▶ Required action
Reproduce the data in its entirety, exactly as supplied.

BEGIN Record set
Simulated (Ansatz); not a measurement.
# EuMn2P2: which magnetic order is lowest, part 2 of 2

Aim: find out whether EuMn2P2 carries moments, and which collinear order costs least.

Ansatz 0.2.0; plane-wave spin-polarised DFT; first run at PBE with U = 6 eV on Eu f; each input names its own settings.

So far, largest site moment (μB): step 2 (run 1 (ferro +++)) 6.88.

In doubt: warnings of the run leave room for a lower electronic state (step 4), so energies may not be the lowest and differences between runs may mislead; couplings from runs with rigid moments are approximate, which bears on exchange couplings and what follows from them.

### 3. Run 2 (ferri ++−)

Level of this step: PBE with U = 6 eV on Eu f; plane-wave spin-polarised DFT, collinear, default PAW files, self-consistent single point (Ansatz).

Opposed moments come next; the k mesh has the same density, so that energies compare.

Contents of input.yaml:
END Record set

▶ Your solution
Simulated (Ansatz); not a measurement.
# EuMn2P2: which magnetic order is lowest, part 2 of 2

Aim: find out whether EuMn2P2 carries moments, and which collinear order costs least.

Ansatz 0.2.0; plane-wave spin-polarised DFT; first run at PBE with U = 6 eV on Eu f; each input names its own settings.

So far, largest site moment (μB): step 2 (run 1 (ferro +++)) 6.88.

In doubt: warnings of the run leave room for a lower electronic state (step 4), so energies may not be the lowest and differences between runs may mislead; couplings from runs with rigid moments are approximate, which bears on exchange couplings and what follows from them.

### 3. Run 2 (ferri ++−)

Level of this step: PBE with U = 6 eV on Eu f; plane-wave spin-polarised DFT, collinear, default PAW files, self-consistent single point (Ansatz).

Opposed moments come next; the k mesh has the same density, so that energies compare.

Contents of input.yaml:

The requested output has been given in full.